_TASK ITEM_
With the first line as the start and the line containing "The cell was" as the end, write out every line of the records exactly.

┄┄┄┄┄┄┄┄┄┄

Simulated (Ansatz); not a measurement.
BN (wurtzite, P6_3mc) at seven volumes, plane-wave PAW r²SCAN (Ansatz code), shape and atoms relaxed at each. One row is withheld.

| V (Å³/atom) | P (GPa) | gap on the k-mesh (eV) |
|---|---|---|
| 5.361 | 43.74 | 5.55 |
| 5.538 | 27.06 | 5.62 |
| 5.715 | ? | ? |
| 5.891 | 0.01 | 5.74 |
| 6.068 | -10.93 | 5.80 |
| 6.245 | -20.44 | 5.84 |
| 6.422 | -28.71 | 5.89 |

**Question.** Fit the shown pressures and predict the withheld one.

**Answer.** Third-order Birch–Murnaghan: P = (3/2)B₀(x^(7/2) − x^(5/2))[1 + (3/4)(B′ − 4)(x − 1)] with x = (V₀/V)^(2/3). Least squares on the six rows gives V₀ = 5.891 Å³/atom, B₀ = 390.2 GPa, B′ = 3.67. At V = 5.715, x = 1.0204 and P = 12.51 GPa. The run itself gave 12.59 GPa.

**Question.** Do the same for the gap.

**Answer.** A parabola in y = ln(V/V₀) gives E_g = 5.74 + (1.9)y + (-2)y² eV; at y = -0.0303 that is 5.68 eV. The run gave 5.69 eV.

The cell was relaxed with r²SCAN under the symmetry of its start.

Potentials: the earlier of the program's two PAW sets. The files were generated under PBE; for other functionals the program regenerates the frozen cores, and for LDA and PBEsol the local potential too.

┄┄┄┄┄┄┄┄┄┄

_TASK SOLUTION_
Simulated (Ansatz); not a measurement.
BN (wurtzite, P6_3mc) at seven volumes, plane-wave PAW r²SCAN (Ansatz code), shape and atoms relaxed at each. One row is withheld.

| V (Å³/atom) | P (GPa) | gap on the k-mesh (eV) |
|---|---|---|
| 5.361 | 43.74 | 5.55 |
| 5.538 | 27.06 | 5.62 |
| 5.715 | ? | ? |
| 5.891 | 0.01 | 5.74 |
| 6.068 | -10.93 | 5.80 |
| 6.245 | -20.44 | 5.84 |
| 6.422 | -28.71 | 5.89 |

**Question.** Fit the shown pressures and predict the withheld one.

**Answer.** Third-order Birch–Murnaghan: P = (3/2)B₀(x^(7/2) − x^(5/2))[1 + (3/4)(B′ − 4)(x − 1)] with x = (V₀/V)^(2/3). Least squares on the six rows gives V₀ = 5.891 Å³/atom, B₀ = 390.2 GPa, B′ = 3.67. At V = 5.715, x = 1.0204 and P = 12.51 GPa. The run itself gave 12.59 GPa.

**Question.** Do the same for the gap.

**Answer.** A parabola in y = ln(V/V₀) gives E_g = 5.74 + (1.9)y + (-2)y² eV; at y = -0.0303 that is 5.68 eV. The run gave 5.69 eV.

The cell was relaxed with r²SCAN under the symmetry of its start.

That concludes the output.